Work task: From the entries below, copy exactly the lines from the one that contains "A: Nc = 2.509e19" through the one that contains "The start of", both included, and only those.

★ ★ ★

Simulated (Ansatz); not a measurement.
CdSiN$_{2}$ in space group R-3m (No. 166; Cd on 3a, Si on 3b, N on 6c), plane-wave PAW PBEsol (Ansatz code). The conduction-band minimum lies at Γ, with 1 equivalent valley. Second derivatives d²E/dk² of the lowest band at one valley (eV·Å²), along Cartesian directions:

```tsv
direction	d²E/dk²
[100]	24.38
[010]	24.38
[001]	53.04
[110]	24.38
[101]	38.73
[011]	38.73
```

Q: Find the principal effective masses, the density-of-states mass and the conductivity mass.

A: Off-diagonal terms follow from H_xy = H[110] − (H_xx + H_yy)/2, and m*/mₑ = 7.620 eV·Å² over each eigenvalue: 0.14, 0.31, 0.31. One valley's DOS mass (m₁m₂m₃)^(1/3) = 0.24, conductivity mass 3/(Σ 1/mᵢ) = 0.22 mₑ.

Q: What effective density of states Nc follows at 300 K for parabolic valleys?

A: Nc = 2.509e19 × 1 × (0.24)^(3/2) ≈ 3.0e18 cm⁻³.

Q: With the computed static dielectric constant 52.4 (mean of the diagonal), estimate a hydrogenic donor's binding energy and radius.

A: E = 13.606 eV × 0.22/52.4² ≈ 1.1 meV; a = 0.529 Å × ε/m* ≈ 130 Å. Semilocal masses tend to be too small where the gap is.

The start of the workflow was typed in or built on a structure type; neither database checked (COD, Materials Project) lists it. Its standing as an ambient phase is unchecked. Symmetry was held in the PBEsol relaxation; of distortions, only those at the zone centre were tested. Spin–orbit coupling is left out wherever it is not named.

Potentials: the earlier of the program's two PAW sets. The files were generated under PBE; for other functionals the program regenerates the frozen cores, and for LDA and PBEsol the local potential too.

★ ★ ★

Written response:
A: Nc = 2.509e19 × 1 × (0.24)^(3/2) ≈ 3.0e18 cm⁻³.

Q: With the computed static dielectric constant 52.4 (mean of the diagonal), estimate a hydrogenic donor's binding energy and radius.

A: E = 13.606 eV × 0.22/52.4² ≈ 1.1 meV; a = 0.529 Å × ε/m* ≈ 130 Å. Semilocal masses tend to be too small where the gap is.

The start of the workflow was typed in or built on a structure type; neither database checked (COD, Materials Project) lists it. Its standing as an ambient phase is unchecked. Symmetry was held in the PBEsol relaxation; of distortions, only those at the zone centre were tested. Spin–orbit coupling is left out wherever it is not named.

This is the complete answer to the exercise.